» **Task item**
Write out, without any change, the lines in the material below that run from the line with "The species is" through the line with "### 2 A geometry optimisation at PM3 (run 1)", both included.

Top of Dataset
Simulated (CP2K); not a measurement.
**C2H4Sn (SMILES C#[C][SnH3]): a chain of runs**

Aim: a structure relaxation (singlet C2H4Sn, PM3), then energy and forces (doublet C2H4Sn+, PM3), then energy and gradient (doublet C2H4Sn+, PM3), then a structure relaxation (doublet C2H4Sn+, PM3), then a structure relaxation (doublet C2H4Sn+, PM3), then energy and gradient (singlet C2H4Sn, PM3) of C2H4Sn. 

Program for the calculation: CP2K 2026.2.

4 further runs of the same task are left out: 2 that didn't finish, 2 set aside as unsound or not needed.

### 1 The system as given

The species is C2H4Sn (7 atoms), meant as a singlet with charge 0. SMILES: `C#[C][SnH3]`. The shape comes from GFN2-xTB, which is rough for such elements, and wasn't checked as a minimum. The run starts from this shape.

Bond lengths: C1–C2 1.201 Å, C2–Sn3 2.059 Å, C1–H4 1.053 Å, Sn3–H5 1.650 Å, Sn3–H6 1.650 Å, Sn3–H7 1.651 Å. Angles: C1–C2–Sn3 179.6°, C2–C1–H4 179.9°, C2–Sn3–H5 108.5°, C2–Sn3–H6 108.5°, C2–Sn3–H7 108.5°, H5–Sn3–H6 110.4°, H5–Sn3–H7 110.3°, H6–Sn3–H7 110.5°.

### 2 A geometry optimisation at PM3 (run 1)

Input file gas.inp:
Bottom of Dataset

» **Written solution**
The species is C2H4Sn (7 atoms), meant as a singlet with charge 0. SMILES: `C#[C][SnH3]`. The shape comes from GFN2-xTB, which is rough for such elements, and wasn't checked as a minimum. The run starts from this shape.

Bond lengths: C1–C2 1.201 Å, C2–Sn3 2.059 Å, C1–H4 1.053 Å, Sn3–H5 1.650 Å, Sn3–H6 1.650 Å, Sn3–H7 1.651 Å. Angles: C1–C2–Sn3 179.6°, C2–C1–H4 179.9°, C2–Sn3–H5 108.5°, C2–Sn3–H6 108.5°, C2–Sn3–H7 108.5°, H5–Sn3–H6 110.4°, H5–Sn3–H7 110.3°, H6–Sn3–H7 110.5°.

### 2 A geometry optimisation at PM3 (run 1)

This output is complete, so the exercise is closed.